- TASK ITEM
Each record below must be returned exactly, with no line left out.

START THE DATA

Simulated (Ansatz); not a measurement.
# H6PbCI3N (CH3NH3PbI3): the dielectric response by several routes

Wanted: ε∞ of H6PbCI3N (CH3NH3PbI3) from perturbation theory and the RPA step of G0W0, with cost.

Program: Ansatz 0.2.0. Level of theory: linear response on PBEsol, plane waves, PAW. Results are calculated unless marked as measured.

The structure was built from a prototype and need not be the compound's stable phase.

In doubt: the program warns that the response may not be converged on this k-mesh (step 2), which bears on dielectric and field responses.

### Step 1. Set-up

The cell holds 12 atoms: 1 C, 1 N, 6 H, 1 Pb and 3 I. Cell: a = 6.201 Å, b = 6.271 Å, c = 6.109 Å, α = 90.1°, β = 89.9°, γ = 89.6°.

END THE DATA

- TASK ANSWER
Simulated (Ansatz); not a measurement.
# H6PbCI3N (CH3NH3PbI3): the dielectric response by several routes

Wanted: ε∞ of H6PbCI3N (CH3NH3PbI3) from perturbation theory and the RPA step of G0W0, with cost.

Program: Ansatz 0.2.0. Level of theory: linear response on PBEsol, plane waves, PAW. Results are calculated unless marked as measured.

The structure was built from a prototype and need not be the compound's stable phase.

In doubt: the program warns that the response may not be converged on this k-mesh (step 2), which bears on dielectric and field responses.

### Step 1. Set-up

The cell holds 12 atoms: 1 C, 1 N, 6 H, 1 Pb and 3 I. Cell: a = 6.201 Å, b = 6.271 Å, c = 6.109 Å, α = 90.1°, β = 89.9°, γ = 89.6°.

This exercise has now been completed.